* _Dataset_:
BEGIN

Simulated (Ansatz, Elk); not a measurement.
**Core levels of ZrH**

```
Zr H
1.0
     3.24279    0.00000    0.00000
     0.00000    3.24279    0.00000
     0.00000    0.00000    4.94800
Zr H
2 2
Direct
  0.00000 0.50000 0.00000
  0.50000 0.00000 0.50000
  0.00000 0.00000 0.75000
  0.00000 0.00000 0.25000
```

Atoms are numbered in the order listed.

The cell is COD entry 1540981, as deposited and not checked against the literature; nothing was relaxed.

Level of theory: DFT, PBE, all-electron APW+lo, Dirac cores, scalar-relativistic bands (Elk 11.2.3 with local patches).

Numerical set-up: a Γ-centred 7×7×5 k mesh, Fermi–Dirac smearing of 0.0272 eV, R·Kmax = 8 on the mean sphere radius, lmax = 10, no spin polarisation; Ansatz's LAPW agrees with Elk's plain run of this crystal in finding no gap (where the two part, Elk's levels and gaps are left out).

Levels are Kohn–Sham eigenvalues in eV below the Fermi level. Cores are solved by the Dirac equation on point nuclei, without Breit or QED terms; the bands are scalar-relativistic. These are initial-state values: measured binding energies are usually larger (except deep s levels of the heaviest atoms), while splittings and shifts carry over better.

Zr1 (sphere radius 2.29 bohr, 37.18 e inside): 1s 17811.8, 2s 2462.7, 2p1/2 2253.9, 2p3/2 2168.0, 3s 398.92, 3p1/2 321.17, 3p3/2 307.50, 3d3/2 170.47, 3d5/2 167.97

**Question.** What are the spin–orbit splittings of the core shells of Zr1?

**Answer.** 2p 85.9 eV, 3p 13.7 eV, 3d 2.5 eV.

END

* _Brief_:
Each line from the start of the listing through the line with "Level of theory: DFT, PBE, all-electron" is to be restated verbatim, both ends included.

* _Written solution_:
Simulated (Ansatz, Elk); not a measurement.
**Core levels of ZrH**

```
Zr H
1.0
     3.24279    0.00000    0.00000
     0.00000    3.24279    0.00000
     0.00000    0.00000    4.94800
Zr H
2 2
Direct
  0.00000 0.50000 0.00000
  0.50000 0.00000 0.50000
  0.00000 0.00000 0.75000
  0.00000 0.00000 0.25000
```

Atoms are numbered in the order listed.

The cell is COD entry 1540981, as deposited and not checked against the literature; nothing was relaxed.

Level of theory: DFT, PBE, all-electron APW+lo, Dirac cores, scalar-relativistic bands (Elk 11.2.3 with local patches).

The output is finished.